-- MATERIAL SUPPLIED follows --
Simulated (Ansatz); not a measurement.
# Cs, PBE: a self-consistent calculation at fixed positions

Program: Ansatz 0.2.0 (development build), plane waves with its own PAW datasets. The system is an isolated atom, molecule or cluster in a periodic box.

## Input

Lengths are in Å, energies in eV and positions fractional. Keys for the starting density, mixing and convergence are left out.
-- MATERIAL SUPPLIED concluded --

WORK TASK —
Extract each line of the listing above, copying it word for word.

TASK RESULT —
Simulated (Ansatz); not a measurement.
# Cs, PBE: a self-consistent calculation at fixed positions

Program: Ansatz 0.2.0 (development build), plane waves with its own PAW datasets. The system is an isolated atom, molecule or cluster in a periodic box.

## Input

Lengths are in Å, energies in eV and positions fractional. Keys for the starting density, mixing and convergence are left out.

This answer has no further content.